- _LISTED ENTRIES_:
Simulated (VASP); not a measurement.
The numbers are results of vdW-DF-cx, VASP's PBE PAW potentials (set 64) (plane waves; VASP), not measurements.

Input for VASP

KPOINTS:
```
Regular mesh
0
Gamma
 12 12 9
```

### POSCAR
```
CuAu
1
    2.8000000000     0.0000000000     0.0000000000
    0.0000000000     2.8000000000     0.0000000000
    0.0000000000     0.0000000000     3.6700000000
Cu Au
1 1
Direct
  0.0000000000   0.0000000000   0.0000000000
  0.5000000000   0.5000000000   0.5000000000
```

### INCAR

- _ASSIGNED TASK_: Write the entries above out again, verbatim.

- _EXERCISE RESPONSE_:
Simulated (VASP); not a measurement.
The numbers are results of vdW-DF-cx, VASP's PBE PAW potentials (set 64) (plane waves; VASP), not measurements.

Input for VASP

KPOINTS:
```
Regular mesh
0
Gamma
 12 12 9
```

### POSCAR
```
CuAu
1
    2.8000000000     0.0000000000     0.0000000000
    0.0000000000     2.8000000000     0.0000000000
    0.0000000000     0.0000000000     3.6700000000
Cu Au
1 1
Direct
  0.0000000000   0.0000000000   0.0000000000
  0.5000000000   0.5000000000   0.5000000000
```

### INCAR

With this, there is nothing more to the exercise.